------ SUPPLIED RECORDS
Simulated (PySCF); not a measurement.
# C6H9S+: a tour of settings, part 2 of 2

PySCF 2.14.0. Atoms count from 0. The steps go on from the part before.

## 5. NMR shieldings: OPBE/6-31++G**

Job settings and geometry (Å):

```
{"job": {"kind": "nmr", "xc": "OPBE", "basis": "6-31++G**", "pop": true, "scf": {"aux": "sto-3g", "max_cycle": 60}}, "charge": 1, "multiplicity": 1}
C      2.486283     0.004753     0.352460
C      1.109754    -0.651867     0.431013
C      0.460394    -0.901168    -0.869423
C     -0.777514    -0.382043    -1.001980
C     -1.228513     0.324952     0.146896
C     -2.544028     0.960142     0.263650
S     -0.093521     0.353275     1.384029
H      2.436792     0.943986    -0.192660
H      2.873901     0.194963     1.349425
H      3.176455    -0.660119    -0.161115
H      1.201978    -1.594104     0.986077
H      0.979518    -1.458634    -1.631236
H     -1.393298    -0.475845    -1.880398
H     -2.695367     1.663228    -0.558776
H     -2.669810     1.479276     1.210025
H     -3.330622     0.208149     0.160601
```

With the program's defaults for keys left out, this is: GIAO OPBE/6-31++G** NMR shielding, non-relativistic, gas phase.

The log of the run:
------------

**TASK ITEM:**
Give back exactly the material above from its opening line to the line bearing "With the program's".

**WORKED SOLUTION:**
Simulated (PySCF); not a measurement.
# C6H9S+: a tour of settings, part 2 of 2

PySCF 2.14.0. Atoms count from 0. The steps go on from the part before.

## 5. NMR shieldings: OPBE/6-31++G**

Job settings and geometry (Å):

```
{"job": {"kind": "nmr", "xc": "OPBE", "basis": "6-31++G**", "pop": true, "scf": {"aux": "sto-3g", "max_cycle": 60}}, "charge": 1, "multiplicity": 1}
C      2.486283     0.004753     0.352460
C      1.109754    -0.651867     0.431013
C      0.460394    -0.901168    -0.869423
C     -0.777514    -0.382043    -1.001980
C     -1.228513     0.324952     0.146896
C     -2.544028     0.960142     0.263650
S     -0.093521     0.353275     1.384029
H      2.436792     0.943986    -0.192660
H      2.873901     0.194963     1.349425
H      3.176455    -0.660119    -0.161115
H      1.201978    -1.594104     0.986077
H      0.979518    -1.458634    -1.631236
H     -1.393298    -0.475845    -1.880398
H     -2.695367     1.663228    -0.558776
H     -2.669810     1.479276     1.210025
H     -3.330622     0.208149     0.160601
```

With the program's defaults for keys left out, this is: GIAO OPBE/6-31++G** NMR shielding, non-relativistic, gas phase.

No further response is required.